* WORK ORDER: Down to the final line, print the records again exactly.

* EXCERPTED RECORDS:
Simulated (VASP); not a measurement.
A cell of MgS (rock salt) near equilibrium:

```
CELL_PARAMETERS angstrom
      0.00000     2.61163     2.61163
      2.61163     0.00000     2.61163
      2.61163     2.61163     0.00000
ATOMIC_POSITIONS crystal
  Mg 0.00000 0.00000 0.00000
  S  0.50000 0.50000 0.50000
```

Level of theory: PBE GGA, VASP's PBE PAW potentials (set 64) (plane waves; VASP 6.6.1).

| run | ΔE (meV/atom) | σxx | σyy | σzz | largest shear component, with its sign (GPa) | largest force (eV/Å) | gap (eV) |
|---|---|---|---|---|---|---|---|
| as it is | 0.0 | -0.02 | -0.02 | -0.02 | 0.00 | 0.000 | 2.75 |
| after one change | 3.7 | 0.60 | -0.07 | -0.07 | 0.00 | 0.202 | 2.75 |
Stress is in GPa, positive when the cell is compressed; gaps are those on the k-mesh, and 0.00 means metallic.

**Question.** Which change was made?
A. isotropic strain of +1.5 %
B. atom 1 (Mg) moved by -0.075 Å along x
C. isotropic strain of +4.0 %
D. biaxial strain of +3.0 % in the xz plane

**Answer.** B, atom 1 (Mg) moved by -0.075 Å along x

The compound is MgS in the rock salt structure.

* PROBLEM SOLUTION:
Simulated (VASP); not a measurement.
A cell of MgS (rock salt) near equilibrium:

```
CELL_PARAMETERS angstrom
      0.00000     2.61163     2.61163
      2.61163     0.00000     2.61163
      2.61163     2.61163     0.00000
ATOMIC_POSITIONS crystal
  Mg 0.00000 0.00000 0.00000
  S  0.50000 0.50000 0.50000
```

Level of theory: PBE GGA, VASP's PBE PAW potentials (set 64) (plane waves; VASP 6.6.1).

| run | ΔE (meV/atom) | σxx | σyy | σzz | largest shear component, with its sign (GPa) | largest force (eV/Å) | gap (eV) |
|---|---|---|---|---|---|---|---|
| as it is | 0.0 | -0.02 | -0.02 | -0.02 | 0.00 | 0.000 | 2.75 |
| after one change | 3.7 | 0.60 | -0.07 | -0.07 | 0.00 | 0.202 | 2.75 |
Stress is in GPa, positive when the cell is compressed; gaps are those on the k-mesh, and 0.00 means metallic.

**Question.** Which change was made?
A. isotropic strain of +1.5 %
B. atom 1 (Mg) moved by -0.075 Å along x
C. isotropic strain of +4.0 %
D. biaxial strain of +3.0 % in the xz plane

**Answer.** B, atom 1 (Mg) moved by -0.075 Å along x

The compound is MgS in the rock salt structure.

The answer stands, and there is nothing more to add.